# INFORMATION SHOWN
===============

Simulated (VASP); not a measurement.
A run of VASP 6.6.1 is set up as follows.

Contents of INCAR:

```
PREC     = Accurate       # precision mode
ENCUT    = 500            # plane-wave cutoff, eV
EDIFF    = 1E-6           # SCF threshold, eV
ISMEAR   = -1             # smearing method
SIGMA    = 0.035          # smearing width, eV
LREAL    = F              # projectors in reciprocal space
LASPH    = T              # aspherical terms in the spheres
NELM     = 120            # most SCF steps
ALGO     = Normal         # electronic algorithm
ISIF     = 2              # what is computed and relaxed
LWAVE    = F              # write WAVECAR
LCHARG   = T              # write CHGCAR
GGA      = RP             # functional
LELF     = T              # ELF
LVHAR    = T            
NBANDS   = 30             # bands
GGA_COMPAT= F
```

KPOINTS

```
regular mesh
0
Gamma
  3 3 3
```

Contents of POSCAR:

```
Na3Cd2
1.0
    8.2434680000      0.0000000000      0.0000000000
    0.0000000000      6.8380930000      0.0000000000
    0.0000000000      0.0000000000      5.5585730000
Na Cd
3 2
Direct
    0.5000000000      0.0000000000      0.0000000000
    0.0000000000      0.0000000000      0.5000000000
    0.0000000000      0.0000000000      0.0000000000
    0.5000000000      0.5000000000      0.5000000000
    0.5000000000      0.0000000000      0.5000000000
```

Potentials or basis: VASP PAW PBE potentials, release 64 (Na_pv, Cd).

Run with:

===============

# EXERCISE
Retype the listing. Match it exactly.

# RESPONSE
Simulated (VASP); not a measurement.
A run of VASP 6.6.1 is set up as follows.

Contents of INCAR:

```
PREC     = Accurate       # precision mode
ENCUT    = 500            # plane-wave cutoff, eV
EDIFF    = 1E-6           # SCF threshold, eV
ISMEAR   = -1             # smearing method
SIGMA    = 0.035          # smearing width, eV
LREAL    = F              # projectors in reciprocal space
LASPH    = T              # aspherical terms in the spheres
NELM     = 120            # most SCF steps
ALGO     = Normal         # electronic algorithm
ISIF     = 2              # what is computed and relaxed
LWAVE    = F              # write WAVECAR
LCHARG   = T              # write CHGCAR
GGA      = RP             # functional
LELF     = T              # ELF
LVHAR    = T            
NBANDS   = 30             # bands
GGA_COMPAT= F
```

KPOINTS

```
regular mesh
0
Gamma
  3 3 3
```

Contents of POSCAR:

```
Na3Cd2
1.0
    8.2434680000      0.0000000000      0.0000000000
    0.0000000000      6.8380930000      0.0000000000
    0.0000000000      0.0000000000      5.5585730000
Na Cd
3 2
Direct
    0.5000000000      0.0000000000      0.0000000000
    0.0000000000      0.0000000000      0.5000000000
    0.0000000000      0.0000000000      0.0000000000
    0.5000000000      0.5000000000      0.5000000000
    0.5000000000      0.0000000000      0.5000000000
```

Potentials or basis: VASP PAW PBE potentials, release 64 (Na_pv, Cd).

Run with:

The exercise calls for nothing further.